→ **EXCERPTED DATA**:
◆ ◆ ◆ ◆

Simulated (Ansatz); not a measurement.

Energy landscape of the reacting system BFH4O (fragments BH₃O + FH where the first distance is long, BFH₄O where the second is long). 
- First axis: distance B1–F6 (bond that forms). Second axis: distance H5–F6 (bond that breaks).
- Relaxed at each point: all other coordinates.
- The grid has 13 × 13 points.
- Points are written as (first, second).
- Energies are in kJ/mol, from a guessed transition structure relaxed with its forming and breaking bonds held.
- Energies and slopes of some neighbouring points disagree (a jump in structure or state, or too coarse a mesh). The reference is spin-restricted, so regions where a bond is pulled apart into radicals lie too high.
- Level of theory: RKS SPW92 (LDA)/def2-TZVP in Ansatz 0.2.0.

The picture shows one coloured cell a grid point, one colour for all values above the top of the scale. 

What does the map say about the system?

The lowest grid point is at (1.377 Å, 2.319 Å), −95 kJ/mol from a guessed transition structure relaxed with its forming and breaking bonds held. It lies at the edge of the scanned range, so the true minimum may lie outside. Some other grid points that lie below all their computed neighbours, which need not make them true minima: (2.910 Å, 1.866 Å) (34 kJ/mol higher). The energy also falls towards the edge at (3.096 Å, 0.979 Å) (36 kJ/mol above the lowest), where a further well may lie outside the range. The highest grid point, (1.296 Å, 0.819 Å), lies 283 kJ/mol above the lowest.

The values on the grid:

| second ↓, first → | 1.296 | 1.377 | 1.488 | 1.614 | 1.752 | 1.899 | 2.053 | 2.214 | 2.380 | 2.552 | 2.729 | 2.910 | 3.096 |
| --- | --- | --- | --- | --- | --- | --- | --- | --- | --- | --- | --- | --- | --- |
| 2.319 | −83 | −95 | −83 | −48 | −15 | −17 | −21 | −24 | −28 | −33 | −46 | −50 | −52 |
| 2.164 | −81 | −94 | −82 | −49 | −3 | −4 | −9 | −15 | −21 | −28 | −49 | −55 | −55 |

◆ ◆ ◆ ◆

Would you return each line of the material above, unchanged, from the first one through the line where "- The grid has 13 × 13 points." appears?

→ **WRITTEN ANSWER**:
Simulated (Ansatz); not a measurement.

Energy landscape of the reacting system BFH4O (fragments BH₃O + FH where the first distance is long, BFH₄O where the second is long). 
- First axis: distance B1–F6 (bond that forms). Second axis: distance H5–F6 (bond that breaks).
- Relaxed at each point: all other coordinates.
- The grid has 13 × 13 points.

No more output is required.